-- Requirement --
A line below contains "# F: which structure", and a later one contains "Aim: bring F". Repeat both, with every line between them, exactly.

-- Material shown --
BEGIN

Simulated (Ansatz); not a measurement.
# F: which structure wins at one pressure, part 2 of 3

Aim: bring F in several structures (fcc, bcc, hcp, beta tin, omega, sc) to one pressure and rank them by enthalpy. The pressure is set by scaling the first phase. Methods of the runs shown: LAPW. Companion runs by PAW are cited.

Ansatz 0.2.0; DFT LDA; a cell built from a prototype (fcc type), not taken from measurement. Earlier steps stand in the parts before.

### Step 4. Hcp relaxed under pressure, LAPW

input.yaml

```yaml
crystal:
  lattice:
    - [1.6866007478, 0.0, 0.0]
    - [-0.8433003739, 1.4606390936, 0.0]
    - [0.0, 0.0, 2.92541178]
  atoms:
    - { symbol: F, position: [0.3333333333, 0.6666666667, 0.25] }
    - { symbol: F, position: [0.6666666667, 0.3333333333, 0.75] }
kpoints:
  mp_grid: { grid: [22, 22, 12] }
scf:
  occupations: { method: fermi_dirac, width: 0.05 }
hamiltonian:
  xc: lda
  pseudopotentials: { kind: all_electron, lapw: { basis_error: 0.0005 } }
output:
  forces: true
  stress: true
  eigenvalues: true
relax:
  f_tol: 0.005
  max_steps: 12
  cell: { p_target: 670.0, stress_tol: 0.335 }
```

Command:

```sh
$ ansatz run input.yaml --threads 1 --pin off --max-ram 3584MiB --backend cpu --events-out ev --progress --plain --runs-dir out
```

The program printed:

END

-- Result --
# F: which structure wins at one pressure, part 2 of 3

Aim: bring F in several structures (fcc, bcc, hcp, beta tin, omega, sc) to one pressure and rank them by enthalpy. The pressure is set by scaling the first phase. Methods of the runs shown: LAPW. Companion runs by PAW are cited.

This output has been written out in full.